## Work order
In the data below, the answer is the run of lines from the line containing "r2SCAN+D4 | 3.26 |" through the line containing "- PBE+D3(BJ), value (eV): 2.88", both included; print it exactly and nothing else.

====

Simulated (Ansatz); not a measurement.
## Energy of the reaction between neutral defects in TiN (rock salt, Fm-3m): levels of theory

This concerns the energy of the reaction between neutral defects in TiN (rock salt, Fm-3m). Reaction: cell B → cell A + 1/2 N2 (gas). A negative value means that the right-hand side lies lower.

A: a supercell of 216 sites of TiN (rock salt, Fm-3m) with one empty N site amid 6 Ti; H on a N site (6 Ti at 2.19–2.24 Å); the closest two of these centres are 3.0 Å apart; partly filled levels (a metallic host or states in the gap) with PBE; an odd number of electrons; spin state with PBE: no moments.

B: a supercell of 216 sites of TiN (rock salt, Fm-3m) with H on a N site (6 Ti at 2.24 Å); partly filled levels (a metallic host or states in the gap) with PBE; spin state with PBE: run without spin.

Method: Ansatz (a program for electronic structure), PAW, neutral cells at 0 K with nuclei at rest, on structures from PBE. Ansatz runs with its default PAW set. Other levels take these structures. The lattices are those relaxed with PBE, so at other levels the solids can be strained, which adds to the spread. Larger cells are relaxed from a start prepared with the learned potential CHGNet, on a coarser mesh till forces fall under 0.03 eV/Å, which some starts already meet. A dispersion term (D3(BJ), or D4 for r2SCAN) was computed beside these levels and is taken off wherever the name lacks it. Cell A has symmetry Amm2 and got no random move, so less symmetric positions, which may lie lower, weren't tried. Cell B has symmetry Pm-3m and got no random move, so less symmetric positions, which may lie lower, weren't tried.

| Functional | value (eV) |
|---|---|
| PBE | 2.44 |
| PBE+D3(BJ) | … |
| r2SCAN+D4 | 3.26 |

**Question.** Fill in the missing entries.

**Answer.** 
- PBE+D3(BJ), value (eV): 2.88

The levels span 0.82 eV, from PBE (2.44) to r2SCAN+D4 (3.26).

====

## Written answer
| r2SCAN+D4 | 3.26 |

**Question.** Fill in the missing entries.

**Answer.** 
- PBE+D3(BJ), value (eV): 2.88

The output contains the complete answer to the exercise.